**REQUIREMENT**
Take the entries that follow and write each one out exactly.

-------- EXTRACTED ENTRIES

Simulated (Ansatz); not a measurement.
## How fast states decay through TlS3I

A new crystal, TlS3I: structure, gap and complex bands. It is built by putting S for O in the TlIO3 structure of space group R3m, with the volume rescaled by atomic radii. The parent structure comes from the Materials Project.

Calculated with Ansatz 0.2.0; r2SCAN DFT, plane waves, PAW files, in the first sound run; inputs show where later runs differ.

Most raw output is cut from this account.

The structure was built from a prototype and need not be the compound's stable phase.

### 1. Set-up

----------------

**EXERCISE RESPONSE**
Simulated (Ansatz); not a measurement.
## How fast states decay through TlS3I

A new crystal, TlS3I: structure, gap and complex bands. It is built by putting S for O in the TlIO3 structure of space group R3m, with the volume rescaled by atomic radii. The parent structure comes from the Materials Project.

Calculated with Ansatz 0.2.0; r2SCAN DFT, plane waves, PAW files, in the first sound run; inputs show where later runs differ.

Most raw output is cut from this account.

The structure was built from a prototype and need not be the compound's stable phase.

### 1. Set-up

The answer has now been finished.